#### [Work order]
Using the records below, write out again exactly the lines that begin at the line containing "It took 44 s" and end at the line containing "The run ends", and no other lines.

#### [Listed entries]
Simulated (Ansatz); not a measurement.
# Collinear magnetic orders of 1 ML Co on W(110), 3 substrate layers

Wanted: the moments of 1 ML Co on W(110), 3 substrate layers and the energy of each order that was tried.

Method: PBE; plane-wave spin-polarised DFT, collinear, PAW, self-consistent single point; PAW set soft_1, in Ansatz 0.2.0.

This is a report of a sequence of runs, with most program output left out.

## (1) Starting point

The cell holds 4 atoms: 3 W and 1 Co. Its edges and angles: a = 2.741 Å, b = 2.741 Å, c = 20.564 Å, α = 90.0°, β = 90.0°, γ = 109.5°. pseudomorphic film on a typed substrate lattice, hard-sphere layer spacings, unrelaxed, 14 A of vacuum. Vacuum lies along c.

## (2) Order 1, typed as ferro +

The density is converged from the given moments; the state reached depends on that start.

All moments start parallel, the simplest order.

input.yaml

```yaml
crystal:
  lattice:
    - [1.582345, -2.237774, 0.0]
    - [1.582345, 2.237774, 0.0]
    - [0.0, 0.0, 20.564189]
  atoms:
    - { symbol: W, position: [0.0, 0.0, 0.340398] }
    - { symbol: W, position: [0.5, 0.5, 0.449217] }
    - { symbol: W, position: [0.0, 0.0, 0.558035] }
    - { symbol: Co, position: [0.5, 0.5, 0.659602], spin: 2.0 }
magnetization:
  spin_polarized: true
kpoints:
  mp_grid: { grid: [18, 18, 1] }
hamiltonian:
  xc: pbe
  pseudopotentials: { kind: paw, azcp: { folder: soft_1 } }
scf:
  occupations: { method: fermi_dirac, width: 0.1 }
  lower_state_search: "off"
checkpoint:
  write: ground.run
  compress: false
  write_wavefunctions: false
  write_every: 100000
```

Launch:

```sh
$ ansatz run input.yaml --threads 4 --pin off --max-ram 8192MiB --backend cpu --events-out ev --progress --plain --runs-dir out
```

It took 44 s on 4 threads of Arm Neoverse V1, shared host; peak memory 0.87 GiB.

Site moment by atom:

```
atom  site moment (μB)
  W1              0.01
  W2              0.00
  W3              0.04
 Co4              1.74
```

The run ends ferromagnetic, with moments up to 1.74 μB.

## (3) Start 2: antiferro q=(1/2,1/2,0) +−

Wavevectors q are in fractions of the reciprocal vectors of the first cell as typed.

#### [Exercise solution]
It took 44 s on 4 threads of Arm Neoverse V1, shared host; peak memory 0.87 GiB.

Site moment by atom:

```
atom  site moment (μB)
  W1              0.01
  W2              0.00
  W3              0.04
 Co4              1.74
```

The run ends ferromagnetic, with moments up to 1.74 μB.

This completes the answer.